• • • • •

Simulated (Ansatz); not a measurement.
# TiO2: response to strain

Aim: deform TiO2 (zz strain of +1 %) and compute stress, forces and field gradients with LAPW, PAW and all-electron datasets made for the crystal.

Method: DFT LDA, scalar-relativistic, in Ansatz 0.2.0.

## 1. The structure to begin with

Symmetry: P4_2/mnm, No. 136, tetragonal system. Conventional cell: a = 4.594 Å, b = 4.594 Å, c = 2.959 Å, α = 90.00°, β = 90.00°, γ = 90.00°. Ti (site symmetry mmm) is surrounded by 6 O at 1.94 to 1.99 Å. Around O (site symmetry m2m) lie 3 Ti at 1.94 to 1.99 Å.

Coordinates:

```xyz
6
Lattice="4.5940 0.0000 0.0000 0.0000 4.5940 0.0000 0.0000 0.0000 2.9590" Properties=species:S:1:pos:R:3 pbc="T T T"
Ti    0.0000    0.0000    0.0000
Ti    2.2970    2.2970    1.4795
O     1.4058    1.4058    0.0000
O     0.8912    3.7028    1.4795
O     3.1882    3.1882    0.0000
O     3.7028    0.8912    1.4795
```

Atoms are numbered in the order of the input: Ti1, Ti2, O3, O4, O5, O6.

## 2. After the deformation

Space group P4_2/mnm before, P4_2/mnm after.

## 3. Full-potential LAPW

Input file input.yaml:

• • • • •

### Exercise
Copy the listing exactly.

### Problem solution
Simulated (Ansatz); not a measurement.
# TiO2: response to strain

Aim: deform TiO2 (zz strain of +1 %) and compute stress, forces and field gradients with LAPW, PAW and all-electron datasets made for the crystal.

Method: DFT LDA, scalar-relativistic, in Ansatz 0.2.0.

## 1. The structure to begin with

Symmetry: P4_2/mnm, No. 136, tetragonal system. Conventional cell: a = 4.594 Å, b = 4.594 Å, c = 2.959 Å, α = 90.00°, β = 90.00°, γ = 90.00°. Ti (site symmetry mmm) is surrounded by 6 O at 1.94 to 1.99 Å. Around O (site symmetry m2m) lie 3 Ti at 1.94 to 1.99 Å.

Coordinates:

```xyz
6
Lattice="4.5940 0.0000 0.0000 0.0000 4.5940 0.0000 0.0000 0.0000 2.9590" Properties=species:S:1:pos:R:3 pbc="T T T"
Ti    0.0000    0.0000    0.0000
Ti    2.2970    2.2970    1.4795
O     1.4058    1.4058    0.0000
O     0.8912    3.7028    1.4795
O     3.1882    3.1882    0.0000
O     3.7028    0.8912    1.4795
```

Atoms are numbered in the order of the input: Ti1, Ti2, O3, O4, O5, O6.

## 2. After the deformation

Space group P4_2/mnm before, P4_2/mnm after.

## 3. Full-potential LAPW

Input file input.yaml:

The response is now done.